Requirement:
Print the first line of the material below and each line after it, exactly as written, ending with the line that contains "Does SiH4 stick".

Records supplied:
*** Begin section ***

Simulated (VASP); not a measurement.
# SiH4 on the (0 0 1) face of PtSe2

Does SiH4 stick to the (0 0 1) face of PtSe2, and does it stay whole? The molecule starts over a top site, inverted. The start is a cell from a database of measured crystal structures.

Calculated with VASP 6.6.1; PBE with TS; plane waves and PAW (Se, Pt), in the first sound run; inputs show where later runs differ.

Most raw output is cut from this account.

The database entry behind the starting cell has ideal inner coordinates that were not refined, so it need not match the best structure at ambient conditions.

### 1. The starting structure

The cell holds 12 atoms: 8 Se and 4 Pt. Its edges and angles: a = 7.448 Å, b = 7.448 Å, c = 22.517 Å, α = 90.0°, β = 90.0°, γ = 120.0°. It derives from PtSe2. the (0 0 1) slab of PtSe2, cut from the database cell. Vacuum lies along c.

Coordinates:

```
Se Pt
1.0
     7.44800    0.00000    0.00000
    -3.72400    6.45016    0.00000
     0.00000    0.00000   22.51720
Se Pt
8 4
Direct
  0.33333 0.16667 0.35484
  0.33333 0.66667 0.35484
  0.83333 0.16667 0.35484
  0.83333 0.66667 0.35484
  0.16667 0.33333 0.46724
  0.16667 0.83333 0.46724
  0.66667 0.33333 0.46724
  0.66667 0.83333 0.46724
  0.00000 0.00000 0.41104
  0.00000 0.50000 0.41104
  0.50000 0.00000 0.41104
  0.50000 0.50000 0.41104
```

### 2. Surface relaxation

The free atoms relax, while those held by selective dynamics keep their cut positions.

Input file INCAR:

*** End section ***

Result:
Simulated (VASP); not a measurement.
# SiH4 on the (0 0 1) face of PtSe2

Does SiH4 stick to the (0 0 1) face of PtSe2, and does it stay whole? The molecule starts over a top site, inverted. The start is a cell from a database of measured crystal structures.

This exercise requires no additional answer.